┌────────
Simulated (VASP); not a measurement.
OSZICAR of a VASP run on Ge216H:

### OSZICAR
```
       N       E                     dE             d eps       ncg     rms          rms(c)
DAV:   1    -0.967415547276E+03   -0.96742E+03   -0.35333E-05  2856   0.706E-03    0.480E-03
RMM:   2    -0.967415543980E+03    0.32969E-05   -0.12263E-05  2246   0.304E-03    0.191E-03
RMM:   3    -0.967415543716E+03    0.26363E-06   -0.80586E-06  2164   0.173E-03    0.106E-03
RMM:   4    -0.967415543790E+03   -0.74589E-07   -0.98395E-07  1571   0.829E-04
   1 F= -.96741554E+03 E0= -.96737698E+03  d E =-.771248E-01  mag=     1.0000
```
└────────

#### Assigned task:
Return the entries in full, keeping every line exactly as it is.

#### Written reply:
Simulated (VASP); not a measurement.
OSZICAR of a VASP run on Ge216H:

### OSZICAR
```
       N       E                     dE             d eps       ncg     rms          rms(c)
DAV:   1    -0.967415547276E+03   -0.96742E+03   -0.35333E-05  2856   0.706E-03    0.480E-03
RMM:   2    -0.967415543980E+03    0.32969E-05   -0.12263E-05  2246   0.304E-03    0.191E-03
RMM:   3    -0.967415543716E+03    0.26363E-06   -0.80586E-06  2164   0.173E-03    0.106E-03
RMM:   4    -0.967415543790E+03   -0.74589E-07   -0.98395E-07  1571   0.829E-04
   1 F= -.96741554E+03 E0= -.96737698E+03  d E =-.771248E-01  mag=     1.0000
```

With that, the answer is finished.